--- Recorded data Enclosed Below ---
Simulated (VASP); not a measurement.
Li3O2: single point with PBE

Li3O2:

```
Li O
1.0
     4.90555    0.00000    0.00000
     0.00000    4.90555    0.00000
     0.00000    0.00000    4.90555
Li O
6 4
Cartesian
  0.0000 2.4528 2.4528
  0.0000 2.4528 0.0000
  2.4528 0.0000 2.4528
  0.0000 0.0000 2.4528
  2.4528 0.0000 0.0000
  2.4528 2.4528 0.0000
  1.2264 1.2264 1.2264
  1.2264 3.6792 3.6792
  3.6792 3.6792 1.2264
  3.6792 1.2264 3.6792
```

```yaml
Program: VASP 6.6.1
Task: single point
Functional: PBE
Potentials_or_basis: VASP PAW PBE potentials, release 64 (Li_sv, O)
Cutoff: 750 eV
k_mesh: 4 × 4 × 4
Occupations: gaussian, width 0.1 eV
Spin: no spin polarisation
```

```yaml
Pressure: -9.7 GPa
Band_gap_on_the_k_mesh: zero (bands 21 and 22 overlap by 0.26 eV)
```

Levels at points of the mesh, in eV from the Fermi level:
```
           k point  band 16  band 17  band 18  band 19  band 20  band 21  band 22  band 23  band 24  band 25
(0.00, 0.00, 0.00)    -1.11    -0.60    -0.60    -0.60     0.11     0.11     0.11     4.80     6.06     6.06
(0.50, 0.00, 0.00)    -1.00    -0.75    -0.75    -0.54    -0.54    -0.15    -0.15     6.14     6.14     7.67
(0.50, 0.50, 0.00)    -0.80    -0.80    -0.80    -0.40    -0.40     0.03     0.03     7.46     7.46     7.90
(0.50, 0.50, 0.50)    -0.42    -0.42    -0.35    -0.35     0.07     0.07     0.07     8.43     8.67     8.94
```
--- End of Enclosed Recorded data ---

### Work order
Return every entry verbatim.

### Task response
Simulated (VASP); not a measurement.
Li3O2: single point with PBE

Li3O2:

```
Li O
1.0
     4.90555    0.00000    0.00000
     0.00000    4.90555    0.00000
     0.00000    0.00000    4.90555
Li O
6 4
Cartesian
  0.0000 2.4528 2.4528
  0.0000 2.4528 0.0000
  2.4528 0.0000 2.4528
  0.0000 0.0000 2.4528
  2.4528 0.0000 0.0000
  2.4528 2.4528 0.0000
  1.2264 1.2264 1.2264
  1.2264 3.6792 3.6792
  3.6792 3.6792 1.2264
  3.6792 1.2264 3.6792
```

```yaml
Program: VASP 6.6.1
Task: single point
Functional: PBE
Potentials_or_basis: VASP PAW PBE potentials, release 64 (Li_sv, O)
Cutoff: 750 eV
k_mesh: 4 × 4 × 4
Occupations: gaussian, width 0.1 eV
Spin: no spin polarisation
```

```yaml
Pressure: -9.7 GPa
Band_gap_on_the_k_mesh: zero (bands 21 and 22 overlap by 0.26 eV)
```

Levels at points of the mesh, in eV from the Fermi level:
```
           k point  band 16  band 17  band 18  band 19  band 20  band 21  band 22  band 23  band 24  band 25
(0.00, 0.00, 0.00)    -1.11    -0.60    -0.60    -0.60     0.11     0.11     0.11     4.80     6.06     6.06
(0.50, 0.00, 0.00)    -1.00    -0.75    -0.75    -0.54    -0.54    -0.15    -0.15     6.14     6.14     7.67
(0.50, 0.50, 0.00)    -0.80    -0.80    -0.80    -0.40    -0.40     0.03     0.03     7.46     7.46     7.90
(0.50, 0.50, 0.50)    -0.42    -0.42    -0.35    -0.35     0.07     0.07     0.07     8.43     8.67     8.94
```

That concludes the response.